########
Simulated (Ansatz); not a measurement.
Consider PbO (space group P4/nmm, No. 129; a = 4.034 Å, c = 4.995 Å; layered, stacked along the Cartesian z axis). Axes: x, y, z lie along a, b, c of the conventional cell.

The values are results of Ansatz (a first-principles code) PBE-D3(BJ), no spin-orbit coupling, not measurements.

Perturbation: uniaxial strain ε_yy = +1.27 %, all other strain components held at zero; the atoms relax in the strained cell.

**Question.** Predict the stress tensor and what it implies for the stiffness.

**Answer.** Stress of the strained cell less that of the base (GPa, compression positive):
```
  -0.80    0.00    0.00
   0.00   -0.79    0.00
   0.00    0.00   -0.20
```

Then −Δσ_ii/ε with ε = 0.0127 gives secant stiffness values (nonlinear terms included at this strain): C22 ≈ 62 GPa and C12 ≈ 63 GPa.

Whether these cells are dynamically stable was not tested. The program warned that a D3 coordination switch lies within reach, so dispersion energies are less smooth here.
########

Work task ->
All that should appear in the response is the run of lines from the first line of the entries through the line containing "Then −Δσ_ii/ε with", copied exactly.

Reply ->
Simulated (Ansatz); not a measurement.
Consider PbO (space group P4/nmm, No. 129; a = 4.034 Å, c = 4.995 Å; layered, stacked along the Cartesian z axis). Axes: x, y, z lie along a, b, c of the conventional cell.

The values are results of Ansatz (a first-principles code) PBE-D3(BJ), no spin-orbit coupling, not measurements.

Perturbation: uniaxial strain ε_yy = +1.27 %, all other strain components held at zero; the atoms relax in the strained cell.

**Question.** Predict the stress tensor and what it implies for the stiffness.

**Answer.** Stress of the strained cell less that of the base (GPa, compression positive):
```
  -0.80    0.00    0.00
   0.00   -0.79    0.00
   0.00    0.00   -0.20
```

Then −Δσ_ii/ε with ε = 0.0127 gives secant stiffness values (nonlinear terms included at this strain): C22 ≈ 62 GPa and C12 ≈ 63 GPa.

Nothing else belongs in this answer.